Entries provided:
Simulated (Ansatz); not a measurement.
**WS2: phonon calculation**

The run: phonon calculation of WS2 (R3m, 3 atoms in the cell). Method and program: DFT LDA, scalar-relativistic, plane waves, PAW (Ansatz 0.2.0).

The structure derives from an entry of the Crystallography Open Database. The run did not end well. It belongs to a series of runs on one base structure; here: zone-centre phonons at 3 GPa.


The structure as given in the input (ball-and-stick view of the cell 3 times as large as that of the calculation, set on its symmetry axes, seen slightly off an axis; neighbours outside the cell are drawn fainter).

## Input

Assignment: Print every entry exactly as written.

Task output:
Simulated (Ansatz); not a measurement.
**WS2: phonon calculation**

The run: phonon calculation of WS2 (R3m, 3 atoms in the cell). Method and program: DFT LDA, scalar-relativistic, plane waves, PAW (Ansatz 0.2.0).

The structure derives from an entry of the Crystallography Open Database. The run did not end well. It belongs to a series of runs on one base structure; here: zone-centre phonons at 3 GPa.


The structure as given in the input (ball-and-stick view of the cell 3 times as large as that of the calculation, set on its symmetry axes, seen slightly off an axis; neighbours outside the cell are drawn fainter).

## Input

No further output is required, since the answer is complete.